Transcribe the records below exactly, from their first line through the line containing "Question: Estimate the wall time of this run.". Omit every line after it.

══ DATASET EXCERPTS
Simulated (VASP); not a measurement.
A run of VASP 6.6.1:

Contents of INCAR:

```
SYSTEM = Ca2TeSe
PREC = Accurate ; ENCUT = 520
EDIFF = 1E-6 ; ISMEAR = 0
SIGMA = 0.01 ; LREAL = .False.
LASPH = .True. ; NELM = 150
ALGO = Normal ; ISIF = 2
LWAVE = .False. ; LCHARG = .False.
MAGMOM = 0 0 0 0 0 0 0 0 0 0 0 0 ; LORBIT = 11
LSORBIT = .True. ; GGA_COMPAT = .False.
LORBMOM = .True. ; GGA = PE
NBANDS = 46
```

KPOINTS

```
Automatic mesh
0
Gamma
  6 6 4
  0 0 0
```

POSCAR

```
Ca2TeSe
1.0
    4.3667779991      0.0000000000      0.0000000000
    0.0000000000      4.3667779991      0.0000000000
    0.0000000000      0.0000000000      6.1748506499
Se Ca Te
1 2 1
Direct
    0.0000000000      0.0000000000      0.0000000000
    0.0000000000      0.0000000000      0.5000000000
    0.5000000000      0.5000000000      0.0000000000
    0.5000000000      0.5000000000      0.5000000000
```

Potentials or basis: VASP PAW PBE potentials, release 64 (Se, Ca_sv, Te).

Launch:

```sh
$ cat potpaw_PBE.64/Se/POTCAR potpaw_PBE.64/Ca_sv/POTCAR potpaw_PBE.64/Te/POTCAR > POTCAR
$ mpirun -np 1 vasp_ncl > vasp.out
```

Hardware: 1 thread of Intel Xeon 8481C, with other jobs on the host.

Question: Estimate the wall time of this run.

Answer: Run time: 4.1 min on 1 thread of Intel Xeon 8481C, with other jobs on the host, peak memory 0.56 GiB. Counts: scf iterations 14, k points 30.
════

▶ TASK RESPONSE:
Simulated (VASP); not a measurement.
A run of VASP 6.6.1:

Contents of INCAR:

```
SYSTEM = Ca2TeSe
PREC = Accurate ; ENCUT = 520
EDIFF = 1E-6 ; ISMEAR = 0
SIGMA = 0.01 ; LREAL = .False.
LASPH = .True. ; NELM = 150
ALGO = Normal ; ISIF = 2
LWAVE = .False. ; LCHARG = .False.
MAGMOM = 0 0 0 0 0 0 0 0 0 0 0 0 ; LORBIT = 11
LSORBIT = .True. ; GGA_COMPAT = .False.
LORBMOM = .True. ; GGA = PE
NBANDS = 46
```

KPOINTS

```
Automatic mesh
0
Gamma
  6 6 4
  0 0 0
```

POSCAR

```
Ca2TeSe
1.0
    4.3667779991      0.0000000000      0.0000000000
    0.0000000000      4.3667779991      0.0000000000
    0.0000000000      0.0000000000      6.1748506499
Se Ca Te
1 2 1
Direct
    0.0000000000      0.0000000000      0.0000000000
    0.0000000000      0.0000000000      0.5000000000
    0.5000000000      0.5000000000      0.0000000000
    0.5000000000      0.5000000000      0.5000000000
```

Potentials or basis: VASP PAW PBE potentials, release 64 (Se, Ca_sv, Te).

Launch:

```sh
$ cat potpaw_PBE.64/Se/POTCAR potpaw_PBE.64/Ca_sv/POTCAR potpaw_PBE.64/Te/POTCAR > POTCAR
$ mpirun -np 1 vasp_ncl > vasp.out
```

Hardware: 1 thread of Intel Xeon 8481C, with other jobs on the host.

Question: Estimate the wall time of this run.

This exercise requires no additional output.